TASK ITEM – Nothing in the records may be altered, so transcribe them exactly.

DATASET EXTRACT –
########################################

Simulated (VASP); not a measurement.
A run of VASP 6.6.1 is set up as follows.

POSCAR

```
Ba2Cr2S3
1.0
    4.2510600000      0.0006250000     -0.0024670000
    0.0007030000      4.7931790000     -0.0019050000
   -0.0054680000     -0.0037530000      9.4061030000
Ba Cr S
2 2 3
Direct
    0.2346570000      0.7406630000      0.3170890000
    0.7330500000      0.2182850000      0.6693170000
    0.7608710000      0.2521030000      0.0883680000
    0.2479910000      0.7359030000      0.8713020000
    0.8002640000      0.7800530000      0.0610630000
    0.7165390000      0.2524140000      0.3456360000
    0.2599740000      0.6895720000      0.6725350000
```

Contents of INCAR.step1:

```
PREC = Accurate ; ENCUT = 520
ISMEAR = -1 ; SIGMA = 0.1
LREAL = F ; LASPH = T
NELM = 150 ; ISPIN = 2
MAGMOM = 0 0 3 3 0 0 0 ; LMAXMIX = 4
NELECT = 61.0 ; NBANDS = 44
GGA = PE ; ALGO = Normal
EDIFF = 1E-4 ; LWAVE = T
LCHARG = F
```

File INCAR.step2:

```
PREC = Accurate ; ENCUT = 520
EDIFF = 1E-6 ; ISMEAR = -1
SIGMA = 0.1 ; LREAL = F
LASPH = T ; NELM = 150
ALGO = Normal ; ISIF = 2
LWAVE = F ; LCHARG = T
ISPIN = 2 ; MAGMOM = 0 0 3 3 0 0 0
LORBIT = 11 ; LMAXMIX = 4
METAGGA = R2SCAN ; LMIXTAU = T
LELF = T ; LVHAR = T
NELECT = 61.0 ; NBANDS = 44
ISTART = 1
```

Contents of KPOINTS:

########################################

ANSWER SPACE –
Simulated (VASP); not a measurement.
A run of VASP 6.6.1 is set up as follows.

POSCAR

```
Ba2Cr2S3
1.0
    4.2510600000      0.0006250000     -0.0024670000
    0.0007030000      4.7931790000     -0.0019050000
   -0.0054680000     -0.0037530000      9.4061030000
Ba Cr S
2 2 3
Direct
    0.2346570000      0.7406630000      0.3170890000
    0.7330500000      0.2182850000      0.6693170000
    0.7608710000      0.2521030000      0.0883680000
    0.2479910000      0.7359030000      0.8713020000
    0.8002640000      0.7800530000      0.0610630000
    0.7165390000      0.2524140000      0.3456360000
    0.2599740000      0.6895720000      0.6725350000
```

Contents of INCAR.step1:

```
PREC = Accurate ; ENCUT = 520
ISMEAR = -1 ; SIGMA = 0.1
LREAL = F ; LASPH = T
NELM = 150 ; ISPIN = 2
MAGMOM = 0 0 3 3 0 0 0 ; LMAXMIX = 4
NELECT = 61.0 ; NBANDS = 44
GGA = PE ; ALGO = Normal
EDIFF = 1E-4 ; LWAVE = T
LCHARG = F
```

File INCAR.step2:

```
PREC = Accurate ; ENCUT = 520
EDIFF = 1E-6 ; ISMEAR = -1
SIGMA = 0.1 ; LREAL = F
LASPH = T ; NELM = 150
ALGO = Normal ; ISIF = 2
LWAVE = F ; LCHARG = T
ISPIN = 2 ; MAGMOM = 0 0 3 3 0 0 0
LORBIT = 11 ; LMAXMIX = 4
METAGGA = R2SCAN ; LMIXTAU = T
LELF = T ; LVHAR = T
NELECT = 61.0 ; NBANDS = 44
ISTART = 1
```

Contents of KPOINTS:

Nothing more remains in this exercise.